___ Entries provided ___

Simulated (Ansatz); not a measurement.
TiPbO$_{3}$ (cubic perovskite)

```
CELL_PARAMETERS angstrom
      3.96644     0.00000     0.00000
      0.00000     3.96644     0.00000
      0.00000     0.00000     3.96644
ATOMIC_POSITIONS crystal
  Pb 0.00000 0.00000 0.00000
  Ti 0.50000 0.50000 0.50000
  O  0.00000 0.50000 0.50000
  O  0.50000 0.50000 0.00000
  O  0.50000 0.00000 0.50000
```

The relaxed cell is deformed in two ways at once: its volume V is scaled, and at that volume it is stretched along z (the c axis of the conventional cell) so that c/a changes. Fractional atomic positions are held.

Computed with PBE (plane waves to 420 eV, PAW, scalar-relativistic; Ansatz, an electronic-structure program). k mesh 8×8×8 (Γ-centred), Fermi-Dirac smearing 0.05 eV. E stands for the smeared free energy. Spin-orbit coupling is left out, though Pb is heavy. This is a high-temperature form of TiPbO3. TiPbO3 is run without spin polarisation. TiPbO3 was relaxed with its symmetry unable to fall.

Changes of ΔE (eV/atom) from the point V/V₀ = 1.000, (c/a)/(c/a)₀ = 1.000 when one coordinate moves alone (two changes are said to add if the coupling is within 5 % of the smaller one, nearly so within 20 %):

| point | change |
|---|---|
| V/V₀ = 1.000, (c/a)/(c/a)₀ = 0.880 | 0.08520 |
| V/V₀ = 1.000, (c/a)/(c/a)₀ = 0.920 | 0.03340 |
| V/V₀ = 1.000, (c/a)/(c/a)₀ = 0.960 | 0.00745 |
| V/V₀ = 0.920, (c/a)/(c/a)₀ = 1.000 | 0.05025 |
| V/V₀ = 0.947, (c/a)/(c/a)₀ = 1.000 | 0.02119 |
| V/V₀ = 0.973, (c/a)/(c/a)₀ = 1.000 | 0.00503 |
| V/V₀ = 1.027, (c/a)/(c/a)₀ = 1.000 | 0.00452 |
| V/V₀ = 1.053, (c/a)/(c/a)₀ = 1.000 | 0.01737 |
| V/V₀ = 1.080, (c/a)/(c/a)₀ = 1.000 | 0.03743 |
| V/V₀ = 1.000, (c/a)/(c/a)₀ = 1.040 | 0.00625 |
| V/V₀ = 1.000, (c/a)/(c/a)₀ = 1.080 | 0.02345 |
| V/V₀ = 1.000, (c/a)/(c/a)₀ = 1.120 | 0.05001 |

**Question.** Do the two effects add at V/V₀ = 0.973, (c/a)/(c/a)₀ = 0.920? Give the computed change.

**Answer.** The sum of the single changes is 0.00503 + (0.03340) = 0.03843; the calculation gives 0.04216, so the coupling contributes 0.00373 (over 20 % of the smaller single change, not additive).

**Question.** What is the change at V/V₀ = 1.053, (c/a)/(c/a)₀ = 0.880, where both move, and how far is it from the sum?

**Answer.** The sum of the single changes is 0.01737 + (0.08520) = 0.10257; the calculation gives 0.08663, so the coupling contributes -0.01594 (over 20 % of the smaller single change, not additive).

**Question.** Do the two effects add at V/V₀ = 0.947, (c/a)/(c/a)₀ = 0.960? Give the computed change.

___

**Work request**: Please output only the lines from the first line of the entries through the line with "1.120 | 0.05001 |", both included, exactly as written.

**Exercise output**:
Simulated (Ansatz); not a measurement.
TiPbO$_{3}$ (cubic perovskite)

```
CELL_PARAMETERS angstrom
      3.96644     0.00000     0.00000
      0.00000     3.96644     0.00000
      0.00000     0.00000     3.96644
ATOMIC_POSITIONS crystal
  Pb 0.00000 0.00000 0.00000
  Ti 0.50000 0.50000 0.50000
  O  0.00000 0.50000 0.50000
  O  0.50000 0.50000 0.00000
  O  0.50000 0.00000 0.50000
```

The relaxed cell is deformed in two ways at once: its volume V is scaled, and at that volume it is stretched along z (the c axis of the conventional cell) so that c/a changes. Fractional atomic positions are held.

Computed with PBE (plane waves to 420 eV, PAW, scalar-relativistic; Ansatz, an electronic-structure program). k mesh 8×8×8 (Γ-centred), Fermi-Dirac smearing 0.05 eV. E stands for the smeared free energy. Spin-orbit coupling is left out, though Pb is heavy. This is a high-temperature form of TiPbO3. TiPbO3 is run without spin polarisation. TiPbO3 was relaxed with its symmetry unable to fall.

Changes of ΔE (eV/atom) from the point V/V₀ = 1.000, (c/a)/(c/a)₀ = 1.000 when one coordinate moves alone (two changes are said to add if the coupling is within 5 % of the smaller one, nearly so within 20 %):

| point | change |
|---|---|
| V/V₀ = 1.000, (c/a)/(c/a)₀ = 0.880 | 0.08520 |
| V/V₀ = 1.000, (c/a)/(c/a)₀ = 0.920 | 0.03340 |
| V/V₀ = 1.000, (c/a)/(c/a)₀ = 0.960 | 0.00745 |
| V/V₀ = 0.920, (c/a)/(c/a)₀ = 1.000 | 0.05025 |
| V/V₀ = 0.947, (c/a)/(c/a)₀ = 1.000 | 0.02119 |
| V/V₀ = 0.973, (c/a)/(c/a)₀ = 1.000 | 0.00503 |
| V/V₀ = 1.027, (c/a)/(c/a)₀ = 1.000 | 0.00452 |
| V/V₀ = 1.053, (c/a)/(c/a)₀ = 1.000 | 0.01737 |
| V/V₀ = 1.080, (c/a)/(c/a)₀ = 1.000 | 0.03743 |
| V/V₀ = 1.000, (c/a)/(c/a)₀ = 1.040 | 0.00625 |
| V/V₀ = 1.000, (c/a)/(c/a)₀ = 1.080 | 0.02345 |
| V/V₀ = 1.000, (c/a)/(c/a)₀ = 1.120 | 0.05001 |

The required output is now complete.